● DATA FOR REVIEW
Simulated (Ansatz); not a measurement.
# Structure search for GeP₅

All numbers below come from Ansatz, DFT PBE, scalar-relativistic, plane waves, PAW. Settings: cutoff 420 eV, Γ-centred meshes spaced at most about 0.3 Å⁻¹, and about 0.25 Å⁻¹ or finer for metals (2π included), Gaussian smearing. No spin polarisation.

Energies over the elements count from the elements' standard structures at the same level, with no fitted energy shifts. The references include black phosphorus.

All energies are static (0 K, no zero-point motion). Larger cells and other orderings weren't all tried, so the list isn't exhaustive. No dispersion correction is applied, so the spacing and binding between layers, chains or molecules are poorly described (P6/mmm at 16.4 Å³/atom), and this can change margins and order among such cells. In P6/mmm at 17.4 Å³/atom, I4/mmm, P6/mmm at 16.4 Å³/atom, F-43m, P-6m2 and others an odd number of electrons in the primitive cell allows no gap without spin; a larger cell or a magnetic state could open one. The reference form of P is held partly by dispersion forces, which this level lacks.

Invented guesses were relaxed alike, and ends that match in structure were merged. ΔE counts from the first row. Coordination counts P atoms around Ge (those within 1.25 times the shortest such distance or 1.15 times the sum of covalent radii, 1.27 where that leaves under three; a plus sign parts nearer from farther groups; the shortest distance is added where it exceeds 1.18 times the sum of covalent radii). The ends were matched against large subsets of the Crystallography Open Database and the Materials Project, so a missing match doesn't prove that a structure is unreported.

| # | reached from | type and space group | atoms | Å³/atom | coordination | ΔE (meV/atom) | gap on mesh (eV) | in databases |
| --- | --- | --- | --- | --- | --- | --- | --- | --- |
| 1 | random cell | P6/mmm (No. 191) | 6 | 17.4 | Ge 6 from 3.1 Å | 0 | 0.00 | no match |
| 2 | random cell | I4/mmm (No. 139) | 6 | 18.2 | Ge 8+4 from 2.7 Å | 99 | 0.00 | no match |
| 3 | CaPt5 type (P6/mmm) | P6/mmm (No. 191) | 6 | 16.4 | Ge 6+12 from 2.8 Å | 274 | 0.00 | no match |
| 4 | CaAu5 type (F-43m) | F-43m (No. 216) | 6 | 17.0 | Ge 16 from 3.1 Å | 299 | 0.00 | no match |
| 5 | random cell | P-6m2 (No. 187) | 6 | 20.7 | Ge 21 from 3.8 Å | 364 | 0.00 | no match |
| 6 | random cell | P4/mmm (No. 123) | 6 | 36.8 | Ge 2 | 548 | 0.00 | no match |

● ASSIGNED TASK
For this exercise, output exactly the lines above from the line with "Energies over the" to the line with "All energies are", counting both, and leave out the rest.

● EXERCISE RESULT
Energies over the elements count from the elements' standard structures at the same level, with no fitted energy shifts. The references include black phosphorus.

All energies are static (0 K, no zero-point motion). Larger cells and other orderings weren't all tried, so the list isn't exhaustive. No dispersion correction is applied, so the spacing and binding between layers, chains or molecules are poorly described (P6/mmm at 16.4 Å³/atom), and this can change margins and order among such cells. In P6/mmm at 17.4 Å³/atom, I4/mmm, P6/mmm at 16.4 Å³/atom, F-43m, P-6m2 and others an odd number of electrons in the primitive cell allows no gap without spin; a larger cell or a magnetic state could open one. The reference form of P is held partly by dispersion forces, which this level lacks.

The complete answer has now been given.